INFORMATION PROVIDED Block Start

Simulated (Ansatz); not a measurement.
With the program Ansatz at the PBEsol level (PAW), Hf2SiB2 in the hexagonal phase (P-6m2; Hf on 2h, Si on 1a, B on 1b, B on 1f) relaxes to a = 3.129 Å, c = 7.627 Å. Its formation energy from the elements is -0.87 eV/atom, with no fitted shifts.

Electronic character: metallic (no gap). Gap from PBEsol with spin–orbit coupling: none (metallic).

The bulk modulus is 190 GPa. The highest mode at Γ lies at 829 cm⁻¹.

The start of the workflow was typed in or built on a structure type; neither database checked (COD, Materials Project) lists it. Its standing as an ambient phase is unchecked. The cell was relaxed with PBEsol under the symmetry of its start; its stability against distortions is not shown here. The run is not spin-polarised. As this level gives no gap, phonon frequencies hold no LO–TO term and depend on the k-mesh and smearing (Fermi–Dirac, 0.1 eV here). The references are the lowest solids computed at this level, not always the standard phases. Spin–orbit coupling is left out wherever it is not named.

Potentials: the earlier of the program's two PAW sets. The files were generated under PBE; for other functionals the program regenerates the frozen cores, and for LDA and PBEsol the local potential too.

INFORMATION PROVIDED Block End

BRIEF
All the lines above should come back exactly as written.

EXERCISE SOLUTION
Simulated (Ansatz); not a measurement.
With the program Ansatz at the PBEsol level (PAW), Hf2SiB2 in the hexagonal phase (P-6m2; Hf on 2h, Si on 1a, B on 1b, B on 1f) relaxes to a = 3.129 Å, c = 7.627 Å. Its formation energy from the elements is -0.87 eV/atom, with no fitted shifts.

Electronic character: metallic (no gap). Gap from PBEsol with spin–orbit coupling: none (metallic).

The bulk modulus is 190 GPa. The highest mode at Γ lies at 829 cm⁻¹.

The start of the workflow was typed in or built on a structure type; neither database checked (COD, Materials Project) lists it. Its standing as an ambient phase is unchecked. The cell was relaxed with PBEsol under the symmetry of its start; its stability against distortions is not shown here. The run is not spin-polarised. As this level gives no gap, phonon frequencies hold no LO–TO term and depend on the k-mesh and smearing (Fermi–Dirac, 0.1 eV here). The references are the lowest solids computed at this level, not always the standard phases. Spin–orbit coupling is left out wherever it is not named.

Potentials: the earlier of the program's two PAW sets. The files were generated under PBE; for other functionals the program regenerates the frozen cores, and for LDA and PBEsol the local potential too.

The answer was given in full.